----- DATASET CONTENT -----

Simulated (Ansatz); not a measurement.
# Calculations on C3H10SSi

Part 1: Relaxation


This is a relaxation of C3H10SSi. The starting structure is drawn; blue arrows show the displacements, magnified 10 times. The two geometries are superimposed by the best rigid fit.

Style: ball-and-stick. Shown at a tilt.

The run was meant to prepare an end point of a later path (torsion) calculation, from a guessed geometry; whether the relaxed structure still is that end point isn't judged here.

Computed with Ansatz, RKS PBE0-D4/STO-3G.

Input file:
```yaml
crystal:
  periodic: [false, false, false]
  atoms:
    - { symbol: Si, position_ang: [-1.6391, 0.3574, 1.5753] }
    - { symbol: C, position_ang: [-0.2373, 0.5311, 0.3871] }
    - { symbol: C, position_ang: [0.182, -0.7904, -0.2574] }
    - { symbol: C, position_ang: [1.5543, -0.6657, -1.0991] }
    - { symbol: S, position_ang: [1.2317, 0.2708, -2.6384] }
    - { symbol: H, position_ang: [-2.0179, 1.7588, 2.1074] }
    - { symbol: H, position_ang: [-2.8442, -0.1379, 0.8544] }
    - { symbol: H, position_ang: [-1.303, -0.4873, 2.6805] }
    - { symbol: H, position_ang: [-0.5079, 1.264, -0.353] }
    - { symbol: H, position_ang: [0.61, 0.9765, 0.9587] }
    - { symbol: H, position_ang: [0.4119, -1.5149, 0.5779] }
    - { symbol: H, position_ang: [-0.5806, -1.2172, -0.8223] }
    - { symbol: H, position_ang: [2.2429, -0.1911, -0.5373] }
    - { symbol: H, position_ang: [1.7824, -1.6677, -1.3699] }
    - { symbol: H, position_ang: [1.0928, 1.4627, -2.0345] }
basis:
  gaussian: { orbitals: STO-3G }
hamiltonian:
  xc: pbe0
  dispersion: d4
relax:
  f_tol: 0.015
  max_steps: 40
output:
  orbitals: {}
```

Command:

-----

> **BRIEF**:
Output the lines of the records above exactly as they appear, from the line containing "# Calculations on C3H10SSi" through the line containing "Style: ball-and-stick. Shown at a tilt.".

> **WORKED SOLUTION**:
# Calculations on C3H10SSi

Part 1: Relaxation


This is a relaxation of C3H10SSi. The starting structure is drawn; blue arrows show the displacements, magnified 10 times. The two geometries are superimposed by the best rigid fit.

Style: ball-and-stick. Shown at a tilt.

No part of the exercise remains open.